Assigned task — Taking the listing below, restate word for word each line from the line with "Li on the V site in LiMgVO₄, a" to the line with "Left: the surroundings", ends included, and stop there.

▬▬▬▬▬▬▬▬▬▬

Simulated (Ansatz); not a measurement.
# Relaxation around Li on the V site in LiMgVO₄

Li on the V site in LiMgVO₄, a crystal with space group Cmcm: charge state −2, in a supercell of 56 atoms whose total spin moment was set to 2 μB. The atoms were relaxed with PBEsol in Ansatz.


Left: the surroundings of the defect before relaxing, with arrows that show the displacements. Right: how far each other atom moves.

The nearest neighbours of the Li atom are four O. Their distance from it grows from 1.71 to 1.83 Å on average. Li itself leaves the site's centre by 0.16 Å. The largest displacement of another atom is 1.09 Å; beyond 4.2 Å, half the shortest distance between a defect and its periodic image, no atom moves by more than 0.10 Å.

▬▬▬▬▬▬▬▬▬▬

Response area —
Li on the V site in LiMgVO₄, a crystal with space group Cmcm: charge state −2, in a supercell of 56 atoms whose total spin moment was set to 2 μB. The atoms were relaxed with PBEsol in Ansatz.


Left: the surroundings of the defect before relaxing, with arrows that show the displacements. Right: how far each other atom moves.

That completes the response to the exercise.